## Requirement:
Please restate, word for word, the lines below that begin at the one with "One change: A, BGeH₄OF" and end at the one with "on the effect?**". Leave out all other lines.

## Supplied records:
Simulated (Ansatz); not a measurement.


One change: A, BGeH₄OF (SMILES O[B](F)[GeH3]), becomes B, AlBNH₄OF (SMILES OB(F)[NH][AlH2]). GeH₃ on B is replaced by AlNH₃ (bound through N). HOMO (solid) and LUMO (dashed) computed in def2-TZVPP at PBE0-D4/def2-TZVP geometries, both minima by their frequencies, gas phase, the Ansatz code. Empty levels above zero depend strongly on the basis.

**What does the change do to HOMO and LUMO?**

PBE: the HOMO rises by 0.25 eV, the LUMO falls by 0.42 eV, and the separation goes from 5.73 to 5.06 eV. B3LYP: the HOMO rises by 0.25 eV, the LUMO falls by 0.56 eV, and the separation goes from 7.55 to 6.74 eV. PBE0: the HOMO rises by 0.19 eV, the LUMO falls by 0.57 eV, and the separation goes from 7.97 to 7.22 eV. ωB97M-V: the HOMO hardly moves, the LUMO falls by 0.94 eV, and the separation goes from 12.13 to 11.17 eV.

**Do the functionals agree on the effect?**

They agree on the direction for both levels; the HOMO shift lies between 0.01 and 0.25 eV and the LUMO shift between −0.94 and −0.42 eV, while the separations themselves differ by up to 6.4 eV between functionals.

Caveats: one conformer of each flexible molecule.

## Response area:
One change: A, BGeH₄OF (SMILES O[B](F)[GeH3]), becomes B, AlBNH₄OF (SMILES OB(F)[NH][AlH2]). GeH₃ on B is replaced by AlNH₃ (bound through N). HOMO (solid) and LUMO (dashed) computed in def2-TZVPP at PBE0-D4/def2-TZVP geometries, both minima by their frequencies, gas phase, the Ansatz code. Empty levels above zero depend strongly on the basis.

**What does the change do to HOMO and LUMO?**

PBE: the HOMO rises by 0.25 eV, the LUMO falls by 0.42 eV, and the separation goes from 5.73 to 5.06 eV. B3LYP: the HOMO rises by 0.25 eV, the LUMO falls by 0.56 eV, and the separation goes from 7.55 to 6.74 eV. PBE0: the HOMO rises by 0.19 eV, the LUMO falls by 0.57 eV, and the separation goes from 7.97 to 7.22 eV. ωB97M-V: the HOMO hardly moves, the LUMO falls by 0.94 eV, and the separation goes from 12.13 to 11.17 eV.

**Do the functionals agree on the effect?**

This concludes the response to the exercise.